### [Stored data]
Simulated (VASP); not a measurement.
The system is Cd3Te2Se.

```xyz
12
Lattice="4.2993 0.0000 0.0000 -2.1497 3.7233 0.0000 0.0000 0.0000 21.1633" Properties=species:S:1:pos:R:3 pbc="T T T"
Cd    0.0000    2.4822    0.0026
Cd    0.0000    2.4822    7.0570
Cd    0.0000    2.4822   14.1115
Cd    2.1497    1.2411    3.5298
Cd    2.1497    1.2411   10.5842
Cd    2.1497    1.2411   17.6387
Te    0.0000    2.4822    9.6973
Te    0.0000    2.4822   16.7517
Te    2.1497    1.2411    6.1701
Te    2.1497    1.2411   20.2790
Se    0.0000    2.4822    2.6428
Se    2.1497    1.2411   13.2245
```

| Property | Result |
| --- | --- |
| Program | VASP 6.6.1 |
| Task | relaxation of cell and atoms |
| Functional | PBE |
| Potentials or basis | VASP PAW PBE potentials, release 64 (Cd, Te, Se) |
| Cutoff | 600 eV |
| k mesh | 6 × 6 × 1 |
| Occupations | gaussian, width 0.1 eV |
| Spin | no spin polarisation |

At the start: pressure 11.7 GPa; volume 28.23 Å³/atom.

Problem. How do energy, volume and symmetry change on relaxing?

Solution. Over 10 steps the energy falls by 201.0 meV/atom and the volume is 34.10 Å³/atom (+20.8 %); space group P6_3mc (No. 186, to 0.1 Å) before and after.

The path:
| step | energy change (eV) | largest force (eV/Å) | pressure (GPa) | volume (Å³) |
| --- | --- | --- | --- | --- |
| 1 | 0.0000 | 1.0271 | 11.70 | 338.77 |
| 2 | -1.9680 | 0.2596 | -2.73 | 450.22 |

### [Work task]
The answer is all of the material, repeated exactly.

### [Exercise output]
Simulated (VASP); not a measurement.
The system is Cd3Te2Se.

```xyz
12
Lattice="4.2993 0.0000 0.0000 -2.1497 3.7233 0.0000 0.0000 0.0000 21.1633" Properties=species:S:1:pos:R:3 pbc="T T T"
Cd    0.0000    2.4822    0.0026
Cd    0.0000    2.4822    7.0570
Cd    0.0000    2.4822   14.1115
Cd    2.1497    1.2411    3.5298
Cd    2.1497    1.2411   10.5842
Cd    2.1497    1.2411   17.6387
Te    0.0000    2.4822    9.6973
Te    0.0000    2.4822   16.7517
Te    2.1497    1.2411    6.1701
Te    2.1497    1.2411   20.2790
Se    0.0000    2.4822    2.6428
Se    2.1497    1.2411   13.2245
```

| Property | Result |
| --- | --- |
| Program | VASP 6.6.1 |
| Task | relaxation of cell and atoms |
| Functional | PBE |
| Potentials or basis | VASP PAW PBE potentials, release 64 (Cd, Te, Se) |
| Cutoff | 600 eV |
| k mesh | 6 × 6 × 1 |
| Occupations | gaussian, width 0.1 eV |
| Spin | no spin polarisation |

At the start: pressure 11.7 GPa; volume 28.23 Å³/atom.

Problem. How do energy, volume and symmetry change on relaxing?

Solution. Over 10 steps the energy falls by 201.0 meV/atom and the volume is 34.10 Å³/atom (+20.8 %); space group P6_3mc (No. 186, to 0.1 Å) before and after.

The path:
| step | energy change (eV) | largest force (eV/Å) | pressure (GPa) | volume (Å³) |
| --- | --- | --- | --- | --- |
| 1 | 0.0000 | 1.0271 | 11.70 | 338.77 |
| 2 | -1.9680 | 0.2596 | -2.73 | 450.22 |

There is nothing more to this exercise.